Assigned task »
Go through the records and write each one out again exactly.

Extracted records »
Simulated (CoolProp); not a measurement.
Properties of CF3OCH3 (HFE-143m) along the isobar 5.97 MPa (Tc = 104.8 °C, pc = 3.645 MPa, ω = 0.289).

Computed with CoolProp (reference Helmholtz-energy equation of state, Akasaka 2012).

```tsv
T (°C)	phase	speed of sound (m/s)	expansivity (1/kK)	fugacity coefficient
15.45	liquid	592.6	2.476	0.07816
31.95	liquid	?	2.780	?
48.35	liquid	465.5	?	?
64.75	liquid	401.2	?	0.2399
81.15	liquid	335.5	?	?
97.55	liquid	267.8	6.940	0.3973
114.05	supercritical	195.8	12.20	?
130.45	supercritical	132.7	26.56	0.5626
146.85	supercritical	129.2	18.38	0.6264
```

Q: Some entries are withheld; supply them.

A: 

Exercise response »
Simulated (CoolProp); not a measurement.
Properties of CF3OCH3 (HFE-143m) along the isobar 5.97 MPa (Tc = 104.8 °C, pc = 3.645 MPa, ω = 0.289).

Computed with CoolProp (reference Helmholtz-energy equation of state, Akasaka 2012).

```tsv
T (°C)	phase	speed of sound (m/s)	expansivity (1/kK)	fugacity coefficient
15.45	liquid	592.6	2.476	0.07816
31.95	liquid	?	2.780	?
48.35	liquid	465.5	?	?
64.75	liquid	401.2	?	0.2399
81.15	liquid	335.5	?	?
97.55	liquid	267.8	6.940	0.3973
114.05	supercritical	195.8	12.20	?
130.45	supercritical	132.7	26.56	0.5626
146.85	supercritical	129.2	18.38	0.6264
```

Q: Some entries are withheld; supply them.

A: 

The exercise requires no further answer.